- [Brief] Transcribe each line below without altering anything.

- [Data extract]
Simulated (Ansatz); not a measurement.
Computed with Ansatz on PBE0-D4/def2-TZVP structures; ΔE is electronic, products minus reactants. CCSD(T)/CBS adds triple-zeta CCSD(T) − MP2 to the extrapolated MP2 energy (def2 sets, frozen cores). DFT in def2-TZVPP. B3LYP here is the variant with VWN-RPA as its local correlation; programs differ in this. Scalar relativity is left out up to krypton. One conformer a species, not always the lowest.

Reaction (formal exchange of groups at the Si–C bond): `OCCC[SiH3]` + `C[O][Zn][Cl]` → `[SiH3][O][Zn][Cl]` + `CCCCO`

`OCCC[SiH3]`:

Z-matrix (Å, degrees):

- [Exercise solution]
Simulated (Ansatz); not a measurement.
Computed with Ansatz on PBE0-D4/def2-TZVP structures; ΔE is electronic, products minus reactants. CCSD(T)/CBS adds triple-zeta CCSD(T) − MP2 to the extrapolated MP2 energy (def2 sets, frozen cores). DFT in def2-TZVPP. B3LYP here is the variant with VWN-RPA as its local correlation; programs differ in this. Scalar relativity is left out up to krypton. One conformer a species, not always the lowest.

Reaction (formal exchange of groups at the Si–C bond): `OCCC[SiH3]` + `C[O][Zn][Cl]` → `[SiH3][O][Zn][Cl]` + `CCCCO`

`OCCC[SiH3]`:

Z-matrix (Å, degrees):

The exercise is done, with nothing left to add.